SUPPLIED RECORDS
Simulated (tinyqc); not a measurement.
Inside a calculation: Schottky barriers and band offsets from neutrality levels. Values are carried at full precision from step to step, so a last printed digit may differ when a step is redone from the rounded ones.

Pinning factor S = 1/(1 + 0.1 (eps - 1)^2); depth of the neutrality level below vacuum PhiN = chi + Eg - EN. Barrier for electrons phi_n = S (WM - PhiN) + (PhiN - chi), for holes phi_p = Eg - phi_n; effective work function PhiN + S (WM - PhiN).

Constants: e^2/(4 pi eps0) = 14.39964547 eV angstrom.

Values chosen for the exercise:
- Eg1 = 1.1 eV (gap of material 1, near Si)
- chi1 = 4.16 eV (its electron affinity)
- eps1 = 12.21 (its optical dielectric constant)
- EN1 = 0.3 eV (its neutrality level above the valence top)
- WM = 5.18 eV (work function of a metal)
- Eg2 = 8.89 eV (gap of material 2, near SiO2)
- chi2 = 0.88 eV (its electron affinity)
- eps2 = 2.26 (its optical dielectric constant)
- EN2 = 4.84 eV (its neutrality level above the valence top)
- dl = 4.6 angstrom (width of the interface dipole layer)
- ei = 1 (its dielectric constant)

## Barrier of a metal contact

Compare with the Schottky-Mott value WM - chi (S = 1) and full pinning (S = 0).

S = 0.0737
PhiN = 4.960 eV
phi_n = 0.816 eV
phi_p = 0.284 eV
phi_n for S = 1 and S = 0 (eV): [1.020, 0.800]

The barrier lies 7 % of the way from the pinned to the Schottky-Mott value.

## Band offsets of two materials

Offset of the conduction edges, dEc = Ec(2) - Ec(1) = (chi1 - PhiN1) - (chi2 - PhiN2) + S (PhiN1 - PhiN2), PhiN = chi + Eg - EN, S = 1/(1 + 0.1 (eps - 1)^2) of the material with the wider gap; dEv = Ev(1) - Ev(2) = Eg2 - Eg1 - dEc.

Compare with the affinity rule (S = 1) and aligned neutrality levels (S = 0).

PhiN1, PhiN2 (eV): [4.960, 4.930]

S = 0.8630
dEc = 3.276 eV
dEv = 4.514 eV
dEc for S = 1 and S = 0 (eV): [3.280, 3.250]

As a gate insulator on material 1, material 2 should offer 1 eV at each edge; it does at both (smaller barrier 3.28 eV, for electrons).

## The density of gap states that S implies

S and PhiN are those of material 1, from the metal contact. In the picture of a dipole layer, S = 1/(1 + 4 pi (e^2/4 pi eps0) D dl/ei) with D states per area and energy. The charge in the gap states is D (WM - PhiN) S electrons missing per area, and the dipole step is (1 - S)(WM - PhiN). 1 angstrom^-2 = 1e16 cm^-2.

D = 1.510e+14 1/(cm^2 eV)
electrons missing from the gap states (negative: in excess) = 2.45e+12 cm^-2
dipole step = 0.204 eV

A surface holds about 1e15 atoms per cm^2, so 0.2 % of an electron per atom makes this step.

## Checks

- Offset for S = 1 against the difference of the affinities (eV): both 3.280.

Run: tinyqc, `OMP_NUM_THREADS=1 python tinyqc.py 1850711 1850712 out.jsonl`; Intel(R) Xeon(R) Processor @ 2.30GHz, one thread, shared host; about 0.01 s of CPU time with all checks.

ASSIGNED TASK
Write out the listing exactly from its first line to the line containing "Inside a calculation: Schottky". Both of those lines belong in the answer.

RESPONSE AREA
Simulated (tinyqc); not a measurement.
Inside a calculation: Schottky barriers and band offsets from neutrality levels. Values are carried at full precision from step to step, so a last printed digit may differ when a step is redone from the rounded ones.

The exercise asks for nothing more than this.